Assignment:
Write out the following listing's lines from the one with "## TiRe: single point with LDA" to the one with "(Ti_sv, Re) |", exactly, with both included and no others.

Extracted information:
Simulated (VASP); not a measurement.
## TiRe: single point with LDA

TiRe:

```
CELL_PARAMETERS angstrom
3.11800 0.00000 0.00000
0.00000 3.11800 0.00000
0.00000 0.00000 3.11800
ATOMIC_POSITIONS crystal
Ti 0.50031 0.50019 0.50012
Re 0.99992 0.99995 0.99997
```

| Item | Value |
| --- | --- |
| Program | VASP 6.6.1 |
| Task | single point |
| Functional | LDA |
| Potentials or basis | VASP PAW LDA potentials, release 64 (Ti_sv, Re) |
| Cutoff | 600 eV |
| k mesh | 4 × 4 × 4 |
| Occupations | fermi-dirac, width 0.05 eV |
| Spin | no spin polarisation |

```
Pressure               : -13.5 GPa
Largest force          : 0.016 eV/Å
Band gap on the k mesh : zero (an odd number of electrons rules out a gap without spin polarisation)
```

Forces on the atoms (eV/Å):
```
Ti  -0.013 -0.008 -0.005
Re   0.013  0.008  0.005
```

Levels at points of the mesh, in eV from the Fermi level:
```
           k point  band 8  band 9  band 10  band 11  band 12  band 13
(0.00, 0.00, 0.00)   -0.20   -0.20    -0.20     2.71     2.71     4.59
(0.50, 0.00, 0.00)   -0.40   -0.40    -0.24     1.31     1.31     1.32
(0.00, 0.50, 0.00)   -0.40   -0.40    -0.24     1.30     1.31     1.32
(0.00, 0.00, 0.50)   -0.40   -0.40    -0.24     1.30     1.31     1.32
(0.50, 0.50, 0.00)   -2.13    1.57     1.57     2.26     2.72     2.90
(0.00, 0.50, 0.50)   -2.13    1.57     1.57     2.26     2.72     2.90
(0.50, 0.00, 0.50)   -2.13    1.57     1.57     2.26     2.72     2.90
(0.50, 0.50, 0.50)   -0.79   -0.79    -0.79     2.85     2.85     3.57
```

Exercise response:
## TiRe: single point with LDA

TiRe:

```
CELL_PARAMETERS angstrom
3.11800 0.00000 0.00000
0.00000 3.11800 0.00000
0.00000 0.00000 3.11800
ATOMIC_POSITIONS crystal
Ti 0.50031 0.50019 0.50012
Re 0.99992 0.99995 0.99997
```

| Item | Value |
| --- | --- |
| Program | VASP 6.6.1 |
| Task | single point |
| Functional | LDA |
| Potentials or basis | VASP PAW LDA potentials, release 64 (Ti_sv, Re) |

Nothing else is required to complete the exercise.